⁂
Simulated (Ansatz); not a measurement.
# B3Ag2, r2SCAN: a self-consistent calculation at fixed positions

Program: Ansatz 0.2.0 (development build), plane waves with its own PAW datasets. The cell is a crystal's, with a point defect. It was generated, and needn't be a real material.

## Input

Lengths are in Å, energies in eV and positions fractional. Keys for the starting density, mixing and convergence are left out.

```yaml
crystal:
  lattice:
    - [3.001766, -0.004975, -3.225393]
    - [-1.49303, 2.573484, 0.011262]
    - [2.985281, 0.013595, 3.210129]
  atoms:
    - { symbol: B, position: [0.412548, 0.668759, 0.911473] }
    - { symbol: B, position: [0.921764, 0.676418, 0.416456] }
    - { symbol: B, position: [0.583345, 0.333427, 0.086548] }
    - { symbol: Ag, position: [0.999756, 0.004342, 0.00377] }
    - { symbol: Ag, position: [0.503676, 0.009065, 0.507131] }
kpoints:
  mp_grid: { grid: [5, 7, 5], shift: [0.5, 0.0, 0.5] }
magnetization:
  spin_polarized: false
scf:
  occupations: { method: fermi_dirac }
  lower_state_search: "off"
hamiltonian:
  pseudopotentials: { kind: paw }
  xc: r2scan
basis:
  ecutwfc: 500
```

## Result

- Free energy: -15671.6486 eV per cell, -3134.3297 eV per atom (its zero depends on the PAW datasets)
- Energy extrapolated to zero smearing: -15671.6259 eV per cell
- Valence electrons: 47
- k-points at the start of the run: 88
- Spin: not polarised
⁂

[Task item] Give every part of the material again, exactly as written.

[Task response]
Simulated (Ansatz); not a measurement.
# B3Ag2, r2SCAN: a self-consistent calculation at fixed positions

Program: Ansatz 0.2.0 (development build), plane waves with its own PAW datasets. The cell is a crystal's, with a point defect. It was generated, and needn't be a real material.

## Input

Lengths are in Å, energies in eV and positions fractional. Keys for the starting density, mixing and convergence are left out.

```yaml
crystal:
  lattice:
    - [3.001766, -0.004975, -3.225393]
    - [-1.49303, 2.573484, 0.011262]
    - [2.985281, 0.013595, 3.210129]
  atoms:
    - { symbol: B, position: [0.412548, 0.668759, 0.911473] }
    - { symbol: B, position: [0.921764, 0.676418, 0.416456] }
    - { symbol: B, position: [0.583345, 0.333427, 0.086548] }
    - { symbol: Ag, position: [0.999756, 0.004342, 0.00377] }
    - { symbol: Ag, position: [0.503676, 0.009065, 0.507131] }
kpoints:
  mp_grid: { grid: [5, 7, 5], shift: [0.5, 0.0, 0.5] }
magnetization:
  spin_polarized: false
scf:
  occupations: { method: fermi_dirac }
  lower_state_search: "off"
hamiltonian:
  pseudopotentials: { kind: paw }
  xc: r2scan
basis:
  ecutwfc: 500
```

## Result

- Free energy: -15671.6486 eV per cell, -3134.3297 eV per atom (its zero depends on the PAW datasets)
- Energy extrapolated to zero smearing: -15671.6259 eV per cell
- Valence electrons: 47
- k-points at the start of the run: 88
- Spin: not polarised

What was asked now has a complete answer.